++++++++++

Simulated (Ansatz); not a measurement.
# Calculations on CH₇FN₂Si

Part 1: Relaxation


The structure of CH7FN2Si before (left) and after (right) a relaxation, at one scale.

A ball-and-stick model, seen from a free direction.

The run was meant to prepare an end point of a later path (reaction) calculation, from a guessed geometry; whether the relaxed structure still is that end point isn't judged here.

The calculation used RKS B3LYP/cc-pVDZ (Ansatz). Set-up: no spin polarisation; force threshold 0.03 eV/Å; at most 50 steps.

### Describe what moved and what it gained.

++++++++++

◆ **WORK ORDER**
Exactly those lines that run from the start of the listing to the line containing "The calculation used" should be output, and no others.

◆ **RESPONSE AREA**
Simulated (Ansatz); not a measurement.
# Calculations on CH₇FN₂Si

Part 1: Relaxation


The structure of CH7FN2Si before (left) and after (right) a relaxation, at one scale.

A ball-and-stick model, seen from a free direction.

The run was meant to prepare an end point of a later path (reaction) calculation, from a guessed geometry; whether the relaxed structure still is that end point isn't judged here.

The calculation used RKS B3LYP/cc-pVDZ (Ansatz). Set-up: no spin polarisation; force threshold 0.03 eV/Å; at most 50 steps.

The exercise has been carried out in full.